**Activity:** Using the listing below, set down each line from the line containing "0.5000 | 0.4167 |" through the line containing "The meshes of", both ends included, exactly and with nothing added.

**Available data:**
Content starts

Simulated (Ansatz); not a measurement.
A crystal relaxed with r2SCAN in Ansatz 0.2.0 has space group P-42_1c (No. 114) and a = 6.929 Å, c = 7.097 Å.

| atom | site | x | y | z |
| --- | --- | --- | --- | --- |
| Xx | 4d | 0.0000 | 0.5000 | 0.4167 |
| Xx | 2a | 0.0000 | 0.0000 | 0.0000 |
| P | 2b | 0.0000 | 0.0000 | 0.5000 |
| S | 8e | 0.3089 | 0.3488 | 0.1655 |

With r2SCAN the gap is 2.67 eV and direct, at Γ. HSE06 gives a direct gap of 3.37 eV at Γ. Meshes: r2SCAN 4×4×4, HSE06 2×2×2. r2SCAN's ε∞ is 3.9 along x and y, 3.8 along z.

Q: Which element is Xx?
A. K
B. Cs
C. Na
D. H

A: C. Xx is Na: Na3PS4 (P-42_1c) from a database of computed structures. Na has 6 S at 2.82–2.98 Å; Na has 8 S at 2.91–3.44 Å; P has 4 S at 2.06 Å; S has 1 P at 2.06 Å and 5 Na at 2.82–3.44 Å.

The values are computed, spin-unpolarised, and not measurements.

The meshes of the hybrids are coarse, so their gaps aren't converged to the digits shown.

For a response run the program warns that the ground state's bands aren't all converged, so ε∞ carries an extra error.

Content ends

**Exercise result:**
| Xx | 4d | 0.0000 | 0.5000 | 0.4167 |
| Xx | 2a | 0.0000 | 0.0000 | 0.0000 |
| P | 2b | 0.0000 | 0.0000 | 0.5000 |
| S | 8e | 0.3089 | 0.3488 | 0.1655 |

With r2SCAN the gap is 2.67 eV and direct, at Γ. HSE06 gives a direct gap of 3.37 eV at Γ. Meshes: r2SCAN 4×4×4, HSE06 2×2×2. r2SCAN's ε∞ is 3.9 along x and y, 3.8 along z.

Q: Which element is Xx?
A. K
B. Cs
C. Na
D. H

A: C. Xx is Na: Na3PS4 (P-42_1c) from a database of computed structures. Na has 6 S at 2.82–2.98 Å; Na has 8 S at 2.91–3.44 Å; P has 4 S at 2.06 Å; S has 1 P at 2.06 Å and 5 Na at 2.82–3.44 Å.

The values are computed, spin-unpolarised, and not measurements.

The meshes of the hybrids are coarse, so their gaps aren't converged to the digits shown.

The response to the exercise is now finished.